▶ PROVIDED RECORDS:
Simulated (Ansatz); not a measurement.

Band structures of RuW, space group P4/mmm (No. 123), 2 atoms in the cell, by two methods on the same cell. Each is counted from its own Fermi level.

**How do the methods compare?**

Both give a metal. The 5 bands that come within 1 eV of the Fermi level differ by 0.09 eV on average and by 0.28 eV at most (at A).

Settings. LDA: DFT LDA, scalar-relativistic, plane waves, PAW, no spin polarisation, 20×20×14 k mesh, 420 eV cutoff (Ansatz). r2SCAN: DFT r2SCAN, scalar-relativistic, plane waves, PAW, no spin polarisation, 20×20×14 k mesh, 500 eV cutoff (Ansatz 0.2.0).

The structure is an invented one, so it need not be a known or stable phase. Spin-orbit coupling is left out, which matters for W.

▶ ASSIGNED TASK: With nothing left out, print the data above exactly.

▶ EXERCISE OUTPUT:
Simulated (Ansatz); not a measurement.

Band structures of RuW, space group P4/mmm (No. 123), 2 atoms in the cell, by two methods on the same cell. Each is counted from its own Fermi level.

**How do the methods compare?**

Both give a metal. The 5 bands that come within 1 eV of the Fermi level differ by 0.09 eV on average and by 0.28 eV at most (at A).

Settings. LDA: DFT LDA, scalar-relativistic, plane waves, PAW, no spin polarisation, 20×20×14 k mesh, 420 eV cutoff (Ansatz). r2SCAN: DFT r2SCAN, scalar-relativistic, plane waves, PAW, no spin polarisation, 20×20×14 k mesh, 500 eV cutoff (Ansatz 0.2.0).

The structure is an invented one, so it need not be a known or stable phase. Spin-orbit coupling is left out, which matters for W.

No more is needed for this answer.